§ Information shown
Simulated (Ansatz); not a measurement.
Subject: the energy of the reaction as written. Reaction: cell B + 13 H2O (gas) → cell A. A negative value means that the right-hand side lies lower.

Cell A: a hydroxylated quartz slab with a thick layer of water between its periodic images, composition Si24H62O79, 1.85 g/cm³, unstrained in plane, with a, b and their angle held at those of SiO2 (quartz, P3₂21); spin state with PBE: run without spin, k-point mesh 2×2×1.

§ Work order
Nothing but the lines from the first line of the listing above through the line holding "Subject: the energy" should be reproduced, and each must match exactly.

§ Response
Simulated (Ansatz); not a measurement.
Subject: the energy of the reaction as written. Reaction: cell B + 13 H2O (gas) → cell A. A negative value means that the right-hand side lies lower.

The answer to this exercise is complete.